WORK ITEM =
Copy out the data in full, keeping each line exactly as it reads.

INFORMATION GIVEN below:

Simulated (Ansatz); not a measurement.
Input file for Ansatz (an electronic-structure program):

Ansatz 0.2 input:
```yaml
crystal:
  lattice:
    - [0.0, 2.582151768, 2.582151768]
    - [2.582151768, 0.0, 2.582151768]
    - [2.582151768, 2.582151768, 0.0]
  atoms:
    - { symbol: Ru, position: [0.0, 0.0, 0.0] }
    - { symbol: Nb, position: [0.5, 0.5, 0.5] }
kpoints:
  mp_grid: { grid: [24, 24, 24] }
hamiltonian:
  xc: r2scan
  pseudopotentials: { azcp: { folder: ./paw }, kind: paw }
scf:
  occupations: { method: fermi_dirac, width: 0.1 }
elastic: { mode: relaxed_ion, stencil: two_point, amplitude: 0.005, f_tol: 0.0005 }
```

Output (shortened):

End of INFORMATION GIVEN.

WORKED SOLUTION =
Simulated (Ansatz); not a measurement.
Input file for Ansatz (an electronic-structure program):

Ansatz 0.2 input:
```yaml
crystal:
  lattice:
    - [0.0, 2.582151768, 2.582151768]
    - [2.582151768, 0.0, 2.582151768]
    - [2.582151768, 2.582151768, 0.0]
  atoms:
    - { symbol: Ru, position: [0.0, 0.0, 0.0] }
    - { symbol: Nb, position: [0.5, 0.5, 0.5] }
kpoints:
  mp_grid: { grid: [24, 24, 24] }
hamiltonian:
  xc: r2scan
  pseudopotentials: { azcp: { folder: ./paw }, kind: paw }
scf:
  occupations: { method: fermi_dirac, width: 0.1 }
elastic: { mode: relaxed_ion, stencil: two_point, amplitude: 0.005, f_tol: 0.0005 }
```

Output (shortened):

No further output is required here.